• [Work instruction] Take the material below and restate it word for word, stopping after the line in which "## 2. The PBE band structure" occurs.

---+---
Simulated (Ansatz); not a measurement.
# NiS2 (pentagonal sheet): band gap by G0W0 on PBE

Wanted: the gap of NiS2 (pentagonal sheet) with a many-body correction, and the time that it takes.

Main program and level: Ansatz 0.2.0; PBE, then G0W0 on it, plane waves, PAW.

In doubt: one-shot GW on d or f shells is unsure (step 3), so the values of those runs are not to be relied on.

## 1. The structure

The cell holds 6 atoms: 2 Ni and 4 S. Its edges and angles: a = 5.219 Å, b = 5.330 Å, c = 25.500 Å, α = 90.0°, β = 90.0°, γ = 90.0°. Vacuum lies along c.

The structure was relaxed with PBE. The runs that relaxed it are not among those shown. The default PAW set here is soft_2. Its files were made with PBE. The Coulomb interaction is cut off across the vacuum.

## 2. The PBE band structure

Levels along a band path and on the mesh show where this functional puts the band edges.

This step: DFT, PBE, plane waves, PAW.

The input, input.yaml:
---+---

• [Written solution]
Simulated (Ansatz); not a measurement.
# NiS2 (pentagonal sheet): band gap by G0W0 on PBE

Wanted: the gap of NiS2 (pentagonal sheet) with a many-body correction, and the time that it takes.

Main program and level: Ansatz 0.2.0; PBE, then G0W0 on it, plane waves, PAW.

In doubt: one-shot GW on d or f shells is unsure (step 3), so the values of those runs are not to be relied on.

## 1. The structure

The cell holds 6 atoms: 2 Ni and 4 S. Its edges and angles: a = 5.219 Å, b = 5.330 Å, c = 25.500 Å, α = 90.0°, β = 90.0°, γ = 90.0°. Vacuum lies along c.

The structure was relaxed with PBE. The runs that relaxed it are not among those shown. The default PAW set here is soft_2. Its files were made with PBE. The Coulomb interaction is cut off across the vacuum.

## 2. The PBE band structure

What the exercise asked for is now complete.